-*-*-

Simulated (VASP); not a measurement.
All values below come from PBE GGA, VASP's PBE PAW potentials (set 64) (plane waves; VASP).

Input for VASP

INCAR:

-*-*-

◆ **Task item**: Everything in the listing should be written out again exactly.

◆ **Task output**:
Simulated (VASP); not a measurement.
All values below come from PBE GGA, VASP's PBE PAW potentials (set 64) (plane waves; VASP).

Input for VASP

INCAR:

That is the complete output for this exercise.